===

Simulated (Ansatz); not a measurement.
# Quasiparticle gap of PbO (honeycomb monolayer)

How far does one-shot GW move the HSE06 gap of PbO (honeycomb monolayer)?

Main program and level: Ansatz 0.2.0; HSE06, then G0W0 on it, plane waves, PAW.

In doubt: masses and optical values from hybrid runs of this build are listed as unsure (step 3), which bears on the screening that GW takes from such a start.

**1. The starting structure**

===

Exercise
Return each line above exactly as it appears.

Written answer
Simulated (Ansatz); not a measurement.
# Quasiparticle gap of PbO (honeycomb monolayer)

How far does one-shot GW move the HSE06 gap of PbO (honeycomb monolayer)?

Main program and level: Ansatz 0.2.0; HSE06, then G0W0 on it, plane waves, PAW.

In doubt: masses and optical values from hybrid runs of this build are listed as unsure (step 3), which bears on the screening that GW takes from such a start.

**1. The starting structure**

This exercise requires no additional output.